## EXTRACTED RECORDS
- Opening Delimiter -

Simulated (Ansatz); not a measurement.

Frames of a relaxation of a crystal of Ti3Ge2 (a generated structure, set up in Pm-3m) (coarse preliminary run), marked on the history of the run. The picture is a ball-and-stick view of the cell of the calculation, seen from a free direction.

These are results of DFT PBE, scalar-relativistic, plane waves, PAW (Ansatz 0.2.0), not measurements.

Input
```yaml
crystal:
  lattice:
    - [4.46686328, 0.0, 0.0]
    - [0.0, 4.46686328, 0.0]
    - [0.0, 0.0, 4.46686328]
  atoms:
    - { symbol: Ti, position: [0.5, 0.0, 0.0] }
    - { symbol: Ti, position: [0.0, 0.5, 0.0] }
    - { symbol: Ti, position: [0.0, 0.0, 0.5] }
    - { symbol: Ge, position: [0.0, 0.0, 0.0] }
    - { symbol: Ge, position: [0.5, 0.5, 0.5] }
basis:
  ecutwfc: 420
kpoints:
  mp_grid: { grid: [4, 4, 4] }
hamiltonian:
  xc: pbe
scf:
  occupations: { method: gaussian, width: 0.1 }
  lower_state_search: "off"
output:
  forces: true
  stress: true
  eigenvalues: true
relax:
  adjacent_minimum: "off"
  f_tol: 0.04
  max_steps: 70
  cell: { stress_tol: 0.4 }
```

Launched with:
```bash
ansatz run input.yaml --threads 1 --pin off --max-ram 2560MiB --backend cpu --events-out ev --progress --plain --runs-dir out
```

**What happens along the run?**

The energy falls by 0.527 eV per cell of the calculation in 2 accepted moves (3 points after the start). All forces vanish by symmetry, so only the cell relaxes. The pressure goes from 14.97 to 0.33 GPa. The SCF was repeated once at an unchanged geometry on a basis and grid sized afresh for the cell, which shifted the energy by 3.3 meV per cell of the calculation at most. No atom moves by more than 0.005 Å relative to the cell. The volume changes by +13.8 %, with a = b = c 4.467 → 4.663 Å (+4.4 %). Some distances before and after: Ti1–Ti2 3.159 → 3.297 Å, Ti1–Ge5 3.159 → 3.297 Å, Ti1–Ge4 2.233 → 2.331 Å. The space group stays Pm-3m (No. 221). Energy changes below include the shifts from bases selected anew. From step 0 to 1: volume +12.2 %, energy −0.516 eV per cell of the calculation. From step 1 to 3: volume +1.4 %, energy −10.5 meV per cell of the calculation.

- Closing Delimiter -

## WORK REQUEST
The required output is the entries from their opening line through the line holding "Frames of a", repeated exactly, with both end lines kept.

## RESPONSE
Simulated (Ansatz); not a measurement.

Frames of a relaxation of a crystal of Ti3Ge2 (a generated structure, set up in Pm-3m) (coarse preliminary run), marked on the history of the run. The picture is a ball-and-stick view of the cell of the calculation, seen from a free direction.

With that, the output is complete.